→ Work item: Beginning with the first line of the data below, reproduce every line unchanged, ending with the line that holds "The pressure is".

# # # # #

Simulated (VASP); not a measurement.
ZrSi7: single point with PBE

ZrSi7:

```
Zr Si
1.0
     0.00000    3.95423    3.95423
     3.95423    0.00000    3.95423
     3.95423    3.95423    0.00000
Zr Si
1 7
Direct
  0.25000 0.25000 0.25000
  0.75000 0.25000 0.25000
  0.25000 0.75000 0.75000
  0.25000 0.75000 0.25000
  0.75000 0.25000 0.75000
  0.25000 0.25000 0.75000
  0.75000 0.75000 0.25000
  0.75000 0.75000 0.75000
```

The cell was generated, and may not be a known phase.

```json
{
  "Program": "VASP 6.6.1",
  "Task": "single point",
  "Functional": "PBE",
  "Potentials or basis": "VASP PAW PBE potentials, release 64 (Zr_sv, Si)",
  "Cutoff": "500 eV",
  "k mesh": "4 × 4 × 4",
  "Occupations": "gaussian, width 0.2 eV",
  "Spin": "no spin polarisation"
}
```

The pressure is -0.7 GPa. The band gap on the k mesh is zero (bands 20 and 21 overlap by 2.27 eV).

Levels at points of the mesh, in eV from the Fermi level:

# # # # #

→ Response box:
Simulated (VASP); not a measurement.
ZrSi7: single point with PBE

ZrSi7:

```
Zr Si
1.0
     0.00000    3.95423    3.95423
     3.95423    0.00000    3.95423
     3.95423    3.95423    0.00000
Zr Si
1 7
Direct
  0.25000 0.25000 0.25000
  0.75000 0.25000 0.25000
  0.25000 0.75000 0.75000
  0.25000 0.75000 0.25000
  0.75000 0.25000 0.75000
  0.25000 0.25000 0.75000
  0.75000 0.75000 0.25000
  0.75000 0.75000 0.75000
```

The cell was generated, and may not be a known phase.

```json
{
  "Program": "VASP 6.6.1",
  "Task": "single point",
  "Functional": "PBE",
  "Potentials or basis": "VASP PAW PBE potentials, release 64 (Zr_sv, Si)",
  "Cutoff": "500 eV",
  "k mesh": "4 × 4 × 4",
  "Occupations": "gaussian, width 0.2 eV",
  "Spin": "no spin polarisation"
}
```

The pressure is -0.7 GPa. The band gap on the k mesh is zero (bands 20 and 21 overlap by 2.27 eV).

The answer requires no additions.